## TASK ITEM
The entries below must be retyped in full. Keep every word the same.

[Opening DATASET EXCERPTS section]

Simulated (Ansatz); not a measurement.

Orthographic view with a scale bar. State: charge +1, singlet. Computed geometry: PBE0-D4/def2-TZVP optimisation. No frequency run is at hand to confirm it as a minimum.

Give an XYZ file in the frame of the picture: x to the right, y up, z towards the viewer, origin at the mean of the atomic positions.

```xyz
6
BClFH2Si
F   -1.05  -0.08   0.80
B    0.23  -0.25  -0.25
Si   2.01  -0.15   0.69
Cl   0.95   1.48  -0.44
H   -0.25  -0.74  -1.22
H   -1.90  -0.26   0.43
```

[Closing DATASET EXCERPTS section]

## WRITTEN RESPONSE
Simulated (Ansatz); not a measurement.

Orthographic view with a scale bar. State: charge +1, singlet. Computed geometry: PBE0-D4/def2-TZVP optimisation. No frequency run is at hand to confirm it as a minimum.

Give an XYZ file in the frame of the picture: x to the right, y up, z towards the viewer, origin at the mean of the atomic positions.

```xyz
6
BClFH2Si
F   -1.05  -0.08   0.80
B    0.23  -0.25  -0.25
Si   2.01  -0.15   0.69
Cl   0.95   1.48  -0.44
H   -0.25  -0.74  -1.22
H   -1.90  -0.26   0.43
```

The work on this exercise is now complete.